▶ REQUIREMENT
Retype every line of the records exactly.

** Opening INPUT DATA block **

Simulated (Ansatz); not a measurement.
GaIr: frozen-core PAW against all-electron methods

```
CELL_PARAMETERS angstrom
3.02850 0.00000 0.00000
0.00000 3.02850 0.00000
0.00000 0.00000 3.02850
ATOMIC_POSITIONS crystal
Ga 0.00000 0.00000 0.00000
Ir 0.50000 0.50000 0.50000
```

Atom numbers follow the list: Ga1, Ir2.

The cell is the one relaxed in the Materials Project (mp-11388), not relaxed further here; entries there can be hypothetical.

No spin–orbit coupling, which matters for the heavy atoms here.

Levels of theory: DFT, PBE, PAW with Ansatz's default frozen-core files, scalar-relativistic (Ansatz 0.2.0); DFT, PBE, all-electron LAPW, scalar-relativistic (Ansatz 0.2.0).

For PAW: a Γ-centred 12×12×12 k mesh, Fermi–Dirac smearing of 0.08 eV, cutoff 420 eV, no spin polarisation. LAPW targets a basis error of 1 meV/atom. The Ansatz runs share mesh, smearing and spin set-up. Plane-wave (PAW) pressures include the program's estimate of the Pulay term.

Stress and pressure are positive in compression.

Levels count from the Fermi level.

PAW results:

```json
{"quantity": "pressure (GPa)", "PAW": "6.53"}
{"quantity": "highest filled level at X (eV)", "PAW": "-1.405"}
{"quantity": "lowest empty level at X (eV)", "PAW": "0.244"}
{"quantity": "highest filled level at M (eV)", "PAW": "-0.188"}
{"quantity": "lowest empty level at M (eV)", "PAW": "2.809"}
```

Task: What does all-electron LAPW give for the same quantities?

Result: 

** Closing INPUT DATA block **

▶ WRITTEN ANSWER
Simulated (Ansatz); not a measurement.
GaIr: frozen-core PAW against all-electron methods

```
CELL_PARAMETERS angstrom
3.02850 0.00000 0.00000
0.00000 3.02850 0.00000
0.00000 0.00000 3.02850
ATOMIC_POSITIONS crystal
Ga 0.00000 0.00000 0.00000
Ir 0.50000 0.50000 0.50000
```

Atom numbers follow the list: Ga1, Ir2.

The cell is the one relaxed in the Materials Project (mp-11388), not relaxed further here; entries there can be hypothetical.

No spin–orbit coupling, which matters for the heavy atoms here.

Levels of theory: DFT, PBE, PAW with Ansatz's default frozen-core files, scalar-relativistic (Ansatz 0.2.0); DFT, PBE, all-electron LAPW, scalar-relativistic (Ansatz 0.2.0).

For PAW: a Γ-centred 12×12×12 k mesh, Fermi–Dirac smearing of 0.08 eV, cutoff 420 eV, no spin polarisation. LAPW targets a basis error of 1 meV/atom. The Ansatz runs share mesh, smearing and spin set-up. Plane-wave (PAW) pressures include the program's estimate of the Pulay term.

Stress and pressure are positive in compression.

Levels count from the Fermi level.

PAW results:

```json
{"quantity": "pressure (GPa)", "PAW": "6.53"}
{"quantity": "highest filled level at X (eV)", "PAW": "-1.405"}
{"quantity": "lowest empty level at X (eV)", "PAW": "0.244"}
{"quantity": "highest filled level at M (eV)", "PAW": "-0.188"}
{"quantity": "lowest empty level at M (eV)", "PAW": "2.809"}
```

Task: What does all-electron LAPW give for the same quantities?

Result: 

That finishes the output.